*** Supplied data ***

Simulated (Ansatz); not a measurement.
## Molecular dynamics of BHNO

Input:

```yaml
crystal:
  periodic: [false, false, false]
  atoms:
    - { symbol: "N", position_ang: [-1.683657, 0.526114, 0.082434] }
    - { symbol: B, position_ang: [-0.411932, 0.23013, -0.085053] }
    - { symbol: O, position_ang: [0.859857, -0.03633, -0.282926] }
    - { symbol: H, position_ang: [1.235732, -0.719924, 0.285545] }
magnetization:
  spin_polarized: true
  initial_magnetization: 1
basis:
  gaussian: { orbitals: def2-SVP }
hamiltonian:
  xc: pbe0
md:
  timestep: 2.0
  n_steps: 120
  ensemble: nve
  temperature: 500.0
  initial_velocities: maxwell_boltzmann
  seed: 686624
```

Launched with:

*** End of Supplied data ***

Work instruction — Restate the material word for word, keeping every line intact.

Solution —
Simulated (Ansatz); not a measurement.
## Molecular dynamics of BHNO

Input:

```yaml
crystal:
  periodic: [false, false, false]
  atoms:
    - { symbol: "N", position_ang: [-1.683657, 0.526114, 0.082434] }
    - { symbol: B, position_ang: [-0.411932, 0.23013, -0.085053] }
    - { symbol: O, position_ang: [0.859857, -0.03633, -0.282926] }
    - { symbol: H, position_ang: [1.235732, -0.719924, 0.285545] }
magnetization:
  spin_polarized: true
  initial_magnetization: 1
basis:
  gaussian: { orbitals: def2-SVP }
hamiltonian:
  xc: pbe0
md:
  timestep: 2.0
  n_steps: 120
  ensemble: nve
  temperature: 500.0
  initial_velocities: maxwell_boltzmann
  seed: 686624
```

Launched with:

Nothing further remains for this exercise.